= Data extract =
• • •
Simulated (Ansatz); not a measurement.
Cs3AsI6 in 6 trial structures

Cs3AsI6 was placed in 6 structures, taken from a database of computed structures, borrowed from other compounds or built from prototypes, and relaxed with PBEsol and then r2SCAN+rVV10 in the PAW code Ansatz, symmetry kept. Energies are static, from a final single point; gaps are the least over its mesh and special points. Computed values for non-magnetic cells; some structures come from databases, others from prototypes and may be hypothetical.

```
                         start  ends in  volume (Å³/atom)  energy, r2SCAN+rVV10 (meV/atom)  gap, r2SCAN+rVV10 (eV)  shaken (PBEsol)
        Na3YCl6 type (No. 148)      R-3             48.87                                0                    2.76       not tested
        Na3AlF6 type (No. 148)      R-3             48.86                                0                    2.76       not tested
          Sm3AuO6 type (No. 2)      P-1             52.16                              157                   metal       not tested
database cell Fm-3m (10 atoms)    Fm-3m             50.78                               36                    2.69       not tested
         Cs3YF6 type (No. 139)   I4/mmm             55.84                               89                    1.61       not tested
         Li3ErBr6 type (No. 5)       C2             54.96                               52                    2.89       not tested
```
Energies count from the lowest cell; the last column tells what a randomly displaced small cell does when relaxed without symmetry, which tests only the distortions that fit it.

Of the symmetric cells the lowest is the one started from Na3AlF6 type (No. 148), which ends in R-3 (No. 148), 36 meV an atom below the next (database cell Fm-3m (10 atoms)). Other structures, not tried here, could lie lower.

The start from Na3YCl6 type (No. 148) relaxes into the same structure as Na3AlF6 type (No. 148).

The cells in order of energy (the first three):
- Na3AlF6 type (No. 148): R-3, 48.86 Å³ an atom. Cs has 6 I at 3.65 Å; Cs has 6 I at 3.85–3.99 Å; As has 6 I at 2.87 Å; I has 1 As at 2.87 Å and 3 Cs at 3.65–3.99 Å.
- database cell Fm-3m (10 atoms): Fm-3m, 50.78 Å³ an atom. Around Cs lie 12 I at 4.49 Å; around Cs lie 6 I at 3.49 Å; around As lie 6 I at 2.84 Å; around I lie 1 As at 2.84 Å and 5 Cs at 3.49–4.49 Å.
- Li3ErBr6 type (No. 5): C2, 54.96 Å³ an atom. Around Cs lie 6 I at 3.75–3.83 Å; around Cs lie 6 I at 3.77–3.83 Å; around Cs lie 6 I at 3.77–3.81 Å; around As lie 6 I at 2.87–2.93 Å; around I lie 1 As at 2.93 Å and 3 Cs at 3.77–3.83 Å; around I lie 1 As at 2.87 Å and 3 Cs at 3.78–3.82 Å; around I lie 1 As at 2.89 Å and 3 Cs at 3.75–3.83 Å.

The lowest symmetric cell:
• • •

= Work task =
Your task is to restate, word for word, the lines from the beginning of the records to the line with "- Na3AlF6 type", inclusive.

= Written solution =
Simulated (Ansatz); not a measurement.
Cs3AsI6 in 6 trial structures

Cs3AsI6 was placed in 6 structures, taken from a database of computed structures, borrowed from other compounds or built from prototypes, and relaxed with PBEsol and then r2SCAN+rVV10 in the PAW code Ansatz, symmetry kept. Energies are static, from a final single point; gaps are the least over its mesh and special points. Computed values for non-magnetic cells; some structures come from databases, others from prototypes and may be hypothetical.

```
                         start  ends in  volume (Å³/atom)  energy, r2SCAN+rVV10 (meV/atom)  gap, r2SCAN+rVV10 (eV)  shaken (PBEsol)
        Na3YCl6 type (No. 148)      R-3             48.87                                0                    2.76       not tested
        Na3AlF6 type (No. 148)      R-3             48.86                                0                    2.76       not tested
          Sm3AuO6 type (No. 2)      P-1             52.16                              157                   metal       not tested
database cell Fm-3m (10 atoms)    Fm-3m             50.78                               36                    2.69       not tested
         Cs3YF6 type (No. 139)   I4/mmm             55.84                               89                    1.61       not tested
         Li3ErBr6 type (No. 5)       C2             54.96                               52                    2.89       not tested
```
Energies count from the lowest cell; the last column tells what a randomly displaced small cell does when relaxed without symmetry, which tests only the distortions that fit it.

Of the symmetric cells the lowest is the one started from Na3AlF6 type (No. 148), which ends in R-3 (No. 148), 36 meV an atom below the next (database cell Fm-3m (10 atoms)). Other structures, not tried here, could lie lower.

The start from Na3YCl6 type (No. 148) relaxes into the same structure as Na3AlF6 type (No. 148).

The cells in order of energy (the first three):
- Na3AlF6 type (No. 148): R-3, 48.86 Å³ an atom. Cs has 6 I at 3.65 Å; Cs has 6 I at 3.85–3.99 Å; As has 6 I at 2.87 Å; I has 1 As at 2.87 Å and 3 Cs at 3.65–3.99 Å.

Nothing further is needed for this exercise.